Given the entries that follow, write out exactly the lines starting at the one containing "The starting structure**" and ending at the one containing "a coarse mesh**", both ends included, and only those.

Dataset:
^^^^^^^^

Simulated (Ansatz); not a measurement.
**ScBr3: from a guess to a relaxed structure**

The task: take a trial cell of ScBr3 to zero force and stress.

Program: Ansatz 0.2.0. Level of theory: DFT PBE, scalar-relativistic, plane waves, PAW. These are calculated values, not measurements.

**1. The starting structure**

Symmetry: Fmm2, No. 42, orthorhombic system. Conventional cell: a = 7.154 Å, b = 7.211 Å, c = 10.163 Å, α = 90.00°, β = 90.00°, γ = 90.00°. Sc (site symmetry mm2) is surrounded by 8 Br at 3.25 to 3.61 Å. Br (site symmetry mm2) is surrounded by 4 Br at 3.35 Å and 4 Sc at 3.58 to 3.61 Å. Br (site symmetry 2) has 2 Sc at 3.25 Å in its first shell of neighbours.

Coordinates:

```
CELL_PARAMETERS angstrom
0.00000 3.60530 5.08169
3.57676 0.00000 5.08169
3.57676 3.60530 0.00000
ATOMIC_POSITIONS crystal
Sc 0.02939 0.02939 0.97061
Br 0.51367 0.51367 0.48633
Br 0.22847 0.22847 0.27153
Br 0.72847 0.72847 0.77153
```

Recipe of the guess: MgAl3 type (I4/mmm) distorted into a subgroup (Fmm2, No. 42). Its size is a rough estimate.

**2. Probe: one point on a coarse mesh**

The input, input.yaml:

^^^^^^^^

Written reply:
**1. The starting structure**

Symmetry: Fmm2, No. 42, orthorhombic system. Conventional cell: a = 7.154 Å, b = 7.211 Å, c = 10.163 Å, α = 90.00°, β = 90.00°, γ = 90.00°. Sc (site symmetry mm2) is surrounded by 8 Br at 3.25 to 3.61 Å. Br (site symmetry mm2) is surrounded by 4 Br at 3.35 Å and 4 Sc at 3.58 to 3.61 Å. Br (site symmetry 2) has 2 Sc at 3.25 Å in its first shell of neighbours.

Coordinates:

```
CELL_PARAMETERS angstrom
0.00000 3.60530 5.08169
3.57676 0.00000 5.08169
3.57676 3.60530 0.00000
ATOMIC_POSITIONS crystal
Sc 0.02939 0.02939 0.97061
Br 0.51367 0.51367 0.48633
Br 0.22847 0.22847 0.27153
Br 0.72847 0.72847 0.77153
```

Recipe of the guess: MgAl3 type (I4/mmm) distorted into a subgroup (Fmm2, No. 42). Its size is a rough estimate.

**2. Probe: one point on a coarse mesh**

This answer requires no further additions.